> [DATASET ENTRIES]
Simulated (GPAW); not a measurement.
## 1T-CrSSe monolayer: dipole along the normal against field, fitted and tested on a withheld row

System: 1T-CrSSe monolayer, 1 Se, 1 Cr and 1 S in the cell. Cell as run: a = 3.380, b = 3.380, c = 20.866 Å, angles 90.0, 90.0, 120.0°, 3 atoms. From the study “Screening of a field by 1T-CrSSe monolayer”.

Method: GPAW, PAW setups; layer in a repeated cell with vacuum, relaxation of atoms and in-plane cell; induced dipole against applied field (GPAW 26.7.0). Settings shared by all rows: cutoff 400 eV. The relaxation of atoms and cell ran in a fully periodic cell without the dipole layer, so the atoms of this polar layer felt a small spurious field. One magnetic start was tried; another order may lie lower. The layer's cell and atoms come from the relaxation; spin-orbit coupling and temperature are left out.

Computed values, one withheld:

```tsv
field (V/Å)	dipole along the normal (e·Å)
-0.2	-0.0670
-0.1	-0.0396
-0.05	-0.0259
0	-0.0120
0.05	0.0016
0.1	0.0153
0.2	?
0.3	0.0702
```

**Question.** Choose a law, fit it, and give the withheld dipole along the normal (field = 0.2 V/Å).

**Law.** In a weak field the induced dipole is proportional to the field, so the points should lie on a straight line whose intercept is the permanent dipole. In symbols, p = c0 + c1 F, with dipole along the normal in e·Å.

> [EXERCISE] Return the whole listing exactly, with every line included.

> [ANSWER SPACE]
Simulated (GPAW); not a measurement.
## 1T-CrSSe monolayer: dipole along the normal against field, fitted and tested on a withheld row

System: 1T-CrSSe monolayer, 1 Se, 1 Cr and 1 S in the cell. Cell as run: a = 3.380, b = 3.380, c = 20.866 Å, angles 90.0, 90.0, 120.0°, 3 atoms. From the study “Screening of a field by 1T-CrSSe monolayer”.

Method: GPAW, PAW setups; layer in a repeated cell with vacuum, relaxation of atoms and in-plane cell; induced dipole against applied field (GPAW 26.7.0). Settings shared by all rows: cutoff 400 eV. The relaxation of atoms and cell ran in a fully periodic cell without the dipole layer, so the atoms of this polar layer felt a small spurious field. One magnetic start was tried; another order may lie lower. The layer's cell and atoms come from the relaxation; spin-orbit coupling and temperature are left out.

Computed values, one withheld:

```tsv
field (V/Å)	dipole along the normal (e·Å)
-0.2	-0.0670
-0.1	-0.0396
-0.05	-0.0259
0	-0.0120
0.05	0.0016
0.1	0.0153
0.2	?
0.3	0.0702
```

**Question.** Choose a law, fit it, and give the withheld dipole along the normal (field = 0.2 V/Å).

**Law.** In a weak field the induced dipole is proportional to the field, so the points should lie on a straight line whose intercept is the permanent dipole. In symbols, p = c0 + c1 F, with dipole along the normal in e·Å.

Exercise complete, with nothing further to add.